**Assignment**: Repeat word for word the opening stretch of the entries, from the first line through the line containing "Computed at ωB97X-D3(BJ)/ma-def2-TZVP".

**Supplied material**:

-- Opening Marker --

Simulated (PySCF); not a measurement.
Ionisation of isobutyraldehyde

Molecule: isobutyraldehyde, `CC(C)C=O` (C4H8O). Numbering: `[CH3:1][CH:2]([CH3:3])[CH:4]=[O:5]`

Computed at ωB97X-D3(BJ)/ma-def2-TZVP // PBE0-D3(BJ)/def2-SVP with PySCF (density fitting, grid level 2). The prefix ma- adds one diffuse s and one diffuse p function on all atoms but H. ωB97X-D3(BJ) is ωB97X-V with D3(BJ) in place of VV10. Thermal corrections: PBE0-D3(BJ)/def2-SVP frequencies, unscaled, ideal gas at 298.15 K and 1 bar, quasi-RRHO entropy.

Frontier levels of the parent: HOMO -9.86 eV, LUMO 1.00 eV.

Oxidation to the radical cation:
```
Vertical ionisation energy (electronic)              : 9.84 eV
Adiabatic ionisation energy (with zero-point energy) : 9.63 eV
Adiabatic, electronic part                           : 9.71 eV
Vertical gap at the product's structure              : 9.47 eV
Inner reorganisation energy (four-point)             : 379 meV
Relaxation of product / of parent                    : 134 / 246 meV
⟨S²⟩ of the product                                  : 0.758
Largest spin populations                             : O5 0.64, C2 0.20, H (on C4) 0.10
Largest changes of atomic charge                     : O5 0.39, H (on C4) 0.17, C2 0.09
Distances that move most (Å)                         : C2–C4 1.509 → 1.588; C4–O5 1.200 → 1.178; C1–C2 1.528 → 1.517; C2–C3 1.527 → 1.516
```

-- Closing Marker --

**Problem solution**:
Simulated (PySCF); not a measurement.
Ionisation of isobutyraldehyde

Molecule: isobutyraldehyde, `CC(C)C=O` (C4H8O). Numbering: `[CH3:1][CH:2]([CH3:3])[CH:4]=[O:5]`

Computed at ωB97X-D3(BJ)/ma-def2-TZVP // PBE0-D3(BJ)/def2-SVP with PySCF (density fitting, grid level 2). The prefix ma- adds one diffuse s and one diffuse p function on all atoms but H. ωB97X-D3(BJ) is ωB97X-V with D3(BJ) in place of VV10. Thermal corrections: PBE0-D3(BJ)/def2-SVP frequencies, unscaled, ideal gas at 298.15 K and 1 bar, quasi-RRHO entropy.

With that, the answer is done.